• _Exercise_
Each record below should appear again exactly as written.

• _Data to examine_
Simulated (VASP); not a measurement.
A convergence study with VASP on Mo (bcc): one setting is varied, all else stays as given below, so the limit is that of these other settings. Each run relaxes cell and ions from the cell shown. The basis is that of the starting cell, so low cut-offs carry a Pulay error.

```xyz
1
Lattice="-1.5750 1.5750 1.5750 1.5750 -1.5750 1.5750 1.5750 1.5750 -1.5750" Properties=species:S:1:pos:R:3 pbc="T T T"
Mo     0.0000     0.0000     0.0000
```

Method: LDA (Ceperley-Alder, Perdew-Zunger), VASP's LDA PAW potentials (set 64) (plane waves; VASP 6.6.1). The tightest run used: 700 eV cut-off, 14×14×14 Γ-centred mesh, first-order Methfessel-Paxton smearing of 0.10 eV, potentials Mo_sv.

• _Written solution_
Simulated (VASP); not a measurement.
A convergence study with VASP on Mo (bcc): one setting is varied, all else stays as given below, so the limit is that of these other settings. Each run relaxes cell and ions from the cell shown. The basis is that of the starting cell, so low cut-offs carry a Pulay error.

```xyz
1
Lattice="-1.5750 1.5750 1.5750 1.5750 -1.5750 1.5750 1.5750 1.5750 -1.5750" Properties=species:S:1:pos:R:3 pbc="T T T"
Mo     0.0000     0.0000     0.0000
```

Method: LDA (Ceperley-Alder, Perdew-Zunger), VASP's LDA PAW potentials (set 64) (plane waves; VASP 6.6.1). The tightest run used: 700 eV cut-off, 14×14×14 Γ-centred mesh, first-order Methfessel-Paxton smearing of 0.10 eV, potentials Mo_sv.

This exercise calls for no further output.